....

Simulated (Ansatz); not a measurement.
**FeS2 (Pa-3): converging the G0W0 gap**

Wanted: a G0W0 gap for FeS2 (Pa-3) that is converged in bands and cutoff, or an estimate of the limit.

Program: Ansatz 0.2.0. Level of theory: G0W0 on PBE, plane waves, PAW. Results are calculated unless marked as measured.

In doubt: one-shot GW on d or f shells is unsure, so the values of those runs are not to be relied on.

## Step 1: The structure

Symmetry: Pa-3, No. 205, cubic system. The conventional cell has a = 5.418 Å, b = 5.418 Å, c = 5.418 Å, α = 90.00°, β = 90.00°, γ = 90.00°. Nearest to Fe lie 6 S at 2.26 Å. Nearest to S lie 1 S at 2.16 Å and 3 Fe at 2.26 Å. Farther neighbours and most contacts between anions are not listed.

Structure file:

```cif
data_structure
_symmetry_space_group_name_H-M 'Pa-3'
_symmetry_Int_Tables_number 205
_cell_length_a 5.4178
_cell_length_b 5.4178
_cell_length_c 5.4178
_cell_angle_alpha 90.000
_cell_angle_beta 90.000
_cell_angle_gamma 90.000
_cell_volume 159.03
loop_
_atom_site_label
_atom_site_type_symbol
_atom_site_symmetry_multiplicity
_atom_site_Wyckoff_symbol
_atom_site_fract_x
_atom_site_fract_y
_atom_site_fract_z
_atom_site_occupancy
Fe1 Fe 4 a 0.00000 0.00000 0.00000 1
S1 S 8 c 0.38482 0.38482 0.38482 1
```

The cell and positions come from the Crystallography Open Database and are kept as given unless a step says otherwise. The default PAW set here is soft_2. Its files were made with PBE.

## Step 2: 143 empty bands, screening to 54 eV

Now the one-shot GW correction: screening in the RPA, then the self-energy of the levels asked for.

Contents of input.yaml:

....

### REQUIRED ACTION
What is needed is an exact repetition of the lines from the first line of the records through the line containing "Now the one-shot", both ends included, and nothing more.

### ANSWER AREA
Simulated (Ansatz); not a measurement.
**FeS2 (Pa-3): converging the G0W0 gap**

Wanted: a G0W0 gap for FeS2 (Pa-3) that is converged in bands and cutoff, or an estimate of the limit.

Program: Ansatz 0.2.0. Level of theory: G0W0 on PBE, plane waves, PAW. Results are calculated unless marked as measured.

In doubt: one-shot GW on d or f shells is unsure, so the values of those runs are not to be relied on.

## Step 1: The structure

Symmetry: Pa-3, No. 205, cubic system. The conventional cell has a = 5.418 Å, b = 5.418 Å, c = 5.418 Å, α = 90.00°, β = 90.00°, γ = 90.00°. Nearest to Fe lie 6 S at 2.26 Å. Nearest to S lie 1 S at 2.16 Å and 3 Fe at 2.26 Å. Farther neighbours and most contacts between anions are not listed.

Structure file:

```cif
data_structure
_symmetry_space_group_name_H-M 'Pa-3'
_symmetry_Int_Tables_number 205
_cell_length_a 5.4178
_cell_length_b 5.4178
_cell_length_c 5.4178
_cell_angle_alpha 90.000
_cell_angle_beta 90.000
_cell_angle_gamma 90.000
_cell_volume 159.03
loop_
_atom_site_label
_atom_site_type_symbol
_atom_site_symmetry_multiplicity
_atom_site_Wyckoff_symbol
_atom_site_fract_x
_atom_site_fract_y
_atom_site_fract_z
_atom_site_occupancy
Fe1 Fe 4 a 0.00000 0.00000 0.00000 1
S1 S 8 c 0.38482 0.38482 0.38482 1
```

The cell and positions come from the Crystallography Open Database and are kept as given unless a step says otherwise. The default PAW set here is soft_2. Its files were made with PBE.

## Step 2: 143 empty bands, screening to 54 eV

Now the one-shot GW correction: screening in the RPA, then the self-energy of the levels asked for.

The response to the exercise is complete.